What are the lines of the listing below, word for word, from the first down to the one that contains "Wanted: where CdF2"?

LISTED RECORDS –
□ □ □
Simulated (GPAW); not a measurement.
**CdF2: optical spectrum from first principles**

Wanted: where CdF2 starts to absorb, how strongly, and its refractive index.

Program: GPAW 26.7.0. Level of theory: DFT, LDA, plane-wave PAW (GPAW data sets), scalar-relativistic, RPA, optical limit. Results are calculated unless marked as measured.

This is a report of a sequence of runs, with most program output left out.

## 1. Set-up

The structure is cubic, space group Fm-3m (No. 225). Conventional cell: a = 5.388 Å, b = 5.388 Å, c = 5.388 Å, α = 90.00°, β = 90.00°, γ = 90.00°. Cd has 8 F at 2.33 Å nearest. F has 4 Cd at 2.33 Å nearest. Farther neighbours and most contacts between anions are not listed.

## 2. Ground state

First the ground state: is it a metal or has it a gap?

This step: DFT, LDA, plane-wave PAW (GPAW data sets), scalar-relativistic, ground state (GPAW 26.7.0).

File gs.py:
□ □ □

EXPECTED ANSWER –
Simulated (GPAW); not a measurement.
**CdF2: optical spectrum from first principles**

Wanted: where CdF2 starts to absorb, how strongly, and its refractive index.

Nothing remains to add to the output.